Work task: What do the lines say from the start of the entries through the one containing "Quadrupole moments taken"? Repeat them exactly.

Record excerpts:
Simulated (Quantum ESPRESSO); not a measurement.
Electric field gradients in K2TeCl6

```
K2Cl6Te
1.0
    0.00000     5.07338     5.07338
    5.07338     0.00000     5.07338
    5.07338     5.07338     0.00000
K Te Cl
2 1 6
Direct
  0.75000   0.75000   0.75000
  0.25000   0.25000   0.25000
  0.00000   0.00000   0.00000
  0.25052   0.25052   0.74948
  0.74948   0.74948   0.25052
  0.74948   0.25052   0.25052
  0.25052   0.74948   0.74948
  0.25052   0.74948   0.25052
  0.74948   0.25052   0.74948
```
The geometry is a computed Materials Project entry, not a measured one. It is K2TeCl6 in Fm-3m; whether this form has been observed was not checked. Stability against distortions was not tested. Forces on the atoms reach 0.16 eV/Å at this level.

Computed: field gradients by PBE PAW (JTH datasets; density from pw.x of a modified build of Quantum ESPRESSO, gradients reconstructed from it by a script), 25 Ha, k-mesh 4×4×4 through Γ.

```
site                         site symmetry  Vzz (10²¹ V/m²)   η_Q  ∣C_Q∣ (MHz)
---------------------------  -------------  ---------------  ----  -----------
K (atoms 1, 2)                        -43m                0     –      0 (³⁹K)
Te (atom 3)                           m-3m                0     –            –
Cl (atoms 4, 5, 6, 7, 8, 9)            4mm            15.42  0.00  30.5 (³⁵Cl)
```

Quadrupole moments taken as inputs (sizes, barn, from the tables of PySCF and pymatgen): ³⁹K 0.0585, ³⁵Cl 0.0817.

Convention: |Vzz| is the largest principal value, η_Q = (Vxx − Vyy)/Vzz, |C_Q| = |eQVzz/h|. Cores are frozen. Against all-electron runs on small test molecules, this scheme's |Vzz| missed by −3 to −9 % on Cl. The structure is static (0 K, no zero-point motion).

Exercise output:
Simulated (Quantum ESPRESSO); not a measurement.
Electric field gradients in K2TeCl6

```
K2Cl6Te
1.0
    0.00000     5.07338     5.07338
    5.07338     0.00000     5.07338
    5.07338     5.07338     0.00000
K Te Cl
2 1 6
Direct
  0.75000   0.75000   0.75000
  0.25000   0.25000   0.25000
  0.00000   0.00000   0.00000
  0.25052   0.25052   0.74948
  0.74948   0.74948   0.25052
  0.74948   0.25052   0.25052
  0.25052   0.74948   0.74948
  0.25052   0.74948   0.25052
  0.74948   0.25052   0.74948
```
The geometry is a computed Materials Project entry, not a measured one. It is K2TeCl6 in Fm-3m; whether this form has been observed was not checked. Stability against distortions was not tested. Forces on the atoms reach 0.16 eV/Å at this level.

Computed: field gradients by PBE PAW (JTH datasets; density from pw.x of a modified build of Quantum ESPRESSO, gradients reconstructed from it by a script), 25 Ha, k-mesh 4×4×4 through Γ.

```
site                         site symmetry  Vzz (10²¹ V/m²)   η_Q  ∣C_Q∣ (MHz)
---------------------------  -------------  ---------------  ----  -----------
K (atoms 1, 2)                        -43m                0     –      0 (³⁹K)
Te (atom 3)                           m-3m                0     –            –
Cl (atoms 4, 5, 6, 7, 8, 9)            4mm            15.42  0.00  30.5 (³⁵Cl)
```

Quadrupole moments taken as inputs (sizes, barn, from the tables of PySCF and pymatgen): ³⁹K 0.0585, ³⁵Cl 0.0817.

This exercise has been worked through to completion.